##### Extracted entries #####

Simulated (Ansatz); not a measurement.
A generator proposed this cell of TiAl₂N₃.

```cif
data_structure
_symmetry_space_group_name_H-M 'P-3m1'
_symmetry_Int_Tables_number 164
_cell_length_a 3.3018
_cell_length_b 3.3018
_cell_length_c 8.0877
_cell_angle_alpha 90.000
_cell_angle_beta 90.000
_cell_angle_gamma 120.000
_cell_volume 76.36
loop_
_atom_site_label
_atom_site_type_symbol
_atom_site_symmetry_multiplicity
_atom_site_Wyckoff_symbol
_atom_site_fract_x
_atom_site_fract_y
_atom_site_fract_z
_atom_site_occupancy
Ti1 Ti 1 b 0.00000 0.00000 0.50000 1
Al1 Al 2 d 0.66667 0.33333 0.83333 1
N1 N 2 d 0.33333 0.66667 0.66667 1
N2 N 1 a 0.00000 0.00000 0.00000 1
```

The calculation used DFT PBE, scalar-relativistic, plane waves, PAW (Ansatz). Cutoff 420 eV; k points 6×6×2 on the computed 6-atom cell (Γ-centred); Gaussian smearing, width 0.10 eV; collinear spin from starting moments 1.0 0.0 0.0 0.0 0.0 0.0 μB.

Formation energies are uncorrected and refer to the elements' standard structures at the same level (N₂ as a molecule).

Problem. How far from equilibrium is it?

#####

Task item ::
Produce an identical printout of the material above.

Exercise solution ::
Simulated (Ansatz); not a measurement.
A generator proposed this cell of TiAl₂N₃.

```cif
data_structure
_symmetry_space_group_name_H-M 'P-3m1'
_symmetry_Int_Tables_number 164
_cell_length_a 3.3018
_cell_length_b 3.3018
_cell_length_c 8.0877
_cell_angle_alpha 90.000
_cell_angle_beta 90.000
_cell_angle_gamma 120.000
_cell_volume 76.36
loop_
_atom_site_label
_atom_site_type_symbol
_atom_site_symmetry_multiplicity
_atom_site_Wyckoff_symbol
_atom_site_fract_x
_atom_site_fract_y
_atom_site_fract_z
_atom_site_occupancy
Ti1 Ti 1 b 0.00000 0.00000 0.50000 1
Al1 Al 2 d 0.66667 0.33333 0.83333 1
N1 N 2 d 0.33333 0.66667 0.66667 1
N2 N 1 a 0.00000 0.00000 0.00000 1
```

The calculation used DFT PBE, scalar-relativistic, plane waves, PAW (Ansatz). Cutoff 420 eV; k points 6×6×2 on the computed 6-atom cell (Γ-centred); Gaussian smearing, width 0.10 eV; collinear spin from starting moments 1.0 0.0 0.0 0.0 0.0 0.0 μB.

Formation energies are uncorrected and refer to the elements' standard structures at the same level (N₂ as a molecule).

Problem. How far from equilibrium is it?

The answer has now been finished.